• EXERCISE:
The records below are to be retyped in full. Keep every word.

• DATA PROVIDED:
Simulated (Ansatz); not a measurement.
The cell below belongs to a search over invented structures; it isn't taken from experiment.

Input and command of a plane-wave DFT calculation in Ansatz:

• WORKED SOLUTION:
Simulated (Ansatz); not a measurement.
The cell below belongs to a search over invented structures; it isn't taken from experiment.

Input and command of a plane-wave DFT calculation in Ansatz:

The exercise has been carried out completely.